■ **Task item**
Would you repeat exactly the part of the listing below that runs from the line containing "The run was" down to the line containing "Describe the path.", inclusive, and nothing else?

BEGIN Source information

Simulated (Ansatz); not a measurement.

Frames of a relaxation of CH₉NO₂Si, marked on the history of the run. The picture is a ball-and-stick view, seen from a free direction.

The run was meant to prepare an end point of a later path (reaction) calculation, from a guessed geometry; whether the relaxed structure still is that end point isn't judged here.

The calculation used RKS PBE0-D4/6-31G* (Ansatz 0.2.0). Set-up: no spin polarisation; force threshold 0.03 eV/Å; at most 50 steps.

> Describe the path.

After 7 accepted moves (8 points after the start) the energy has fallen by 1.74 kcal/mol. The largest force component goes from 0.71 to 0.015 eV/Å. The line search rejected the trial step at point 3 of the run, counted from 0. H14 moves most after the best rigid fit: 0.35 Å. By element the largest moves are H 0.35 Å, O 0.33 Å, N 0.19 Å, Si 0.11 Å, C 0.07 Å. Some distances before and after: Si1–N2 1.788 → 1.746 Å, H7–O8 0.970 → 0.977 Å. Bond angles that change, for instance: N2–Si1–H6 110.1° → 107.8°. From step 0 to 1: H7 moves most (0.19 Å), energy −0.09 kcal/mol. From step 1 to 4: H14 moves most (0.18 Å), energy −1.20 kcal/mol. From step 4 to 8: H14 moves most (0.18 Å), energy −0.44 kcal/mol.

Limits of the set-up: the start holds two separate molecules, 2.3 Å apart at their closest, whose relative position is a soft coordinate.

END Source information

■ **Result**
The run was meant to prepare an end point of a later path (reaction) calculation, from a guessed geometry; whether the relaxed structure still is that end point isn't judged here.

The calculation used RKS PBE0-D4/6-31G* (Ansatz 0.2.0). Set-up: no spin polarisation; force threshold 0.03 eV/Å; at most 50 steps.

> Describe the path.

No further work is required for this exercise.